┄┄┄┄┄┄┄┄┄┄┄┄┄┄┄┄┄┄┄┄
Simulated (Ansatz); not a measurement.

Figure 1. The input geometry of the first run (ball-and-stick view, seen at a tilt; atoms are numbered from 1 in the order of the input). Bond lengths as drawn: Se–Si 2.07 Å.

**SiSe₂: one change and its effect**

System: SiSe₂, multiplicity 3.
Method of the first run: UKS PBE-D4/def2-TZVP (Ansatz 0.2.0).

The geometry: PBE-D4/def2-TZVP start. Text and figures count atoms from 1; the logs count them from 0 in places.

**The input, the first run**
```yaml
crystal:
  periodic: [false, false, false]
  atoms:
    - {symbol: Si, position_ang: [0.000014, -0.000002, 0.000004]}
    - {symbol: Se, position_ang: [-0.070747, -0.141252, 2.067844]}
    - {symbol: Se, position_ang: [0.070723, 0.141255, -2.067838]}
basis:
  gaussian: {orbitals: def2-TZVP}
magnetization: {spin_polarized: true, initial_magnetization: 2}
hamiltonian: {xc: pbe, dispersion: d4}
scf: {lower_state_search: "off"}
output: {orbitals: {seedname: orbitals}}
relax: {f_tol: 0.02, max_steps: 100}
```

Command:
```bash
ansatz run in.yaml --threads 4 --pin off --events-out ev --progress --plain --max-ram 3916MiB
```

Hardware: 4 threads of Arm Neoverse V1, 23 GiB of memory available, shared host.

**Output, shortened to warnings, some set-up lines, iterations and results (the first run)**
┄┄┄┄┄┄┄┄┄┄┄┄┄┄┄┄┄┄┄┄

Repeat verbatim the opening run of entries, ending with the line that contains "Hardware: 4 threads".

Simulated (Ansatz); not a measurement.

Figure 1. The input geometry of the first run (ball-and-stick view, seen at a tilt; atoms are numbered from 1 in the order of the input). Bond lengths as drawn: Se–Si 2.07 Å.

**SiSe₂: one change and its effect**

System: SiSe₂, multiplicity 3.
Method of the first run: UKS PBE-D4/def2-TZVP (Ansatz 0.2.0).

The geometry: PBE-D4/def2-TZVP start. Text and figures count atoms from 1; the logs count them from 0 in places.

**The input, the first run**
```yaml
crystal:
  periodic: [false, false, false]
  atoms:
    - {symbol: Si, position_ang: [0.000014, -0.000002, 0.000004]}
    - {symbol: Se, position_ang: [-0.070747, -0.141252, 2.067844]}
    - {symbol: Se, position_ang: [0.070723, 0.141255, -2.067838]}
basis:
  gaussian: {orbitals: def2-TZVP}
magnetization: {spin_polarized: true, initial_magnetization: 2}
hamiltonian: {xc: pbe, dispersion: d4}
scf: {lower_state_search: "off"}
output: {orbitals: {seedname: orbitals}}
relax: {f_tol: 0.02, max_steps: 100}
```

Command:
```bash
ansatz run in.yaml --threads 4 --pin off --events-out ev --progress --plain --max-ram 3916MiB
```

Hardware: 4 threads of Arm Neoverse V1, 23 GiB of memory available, shared host.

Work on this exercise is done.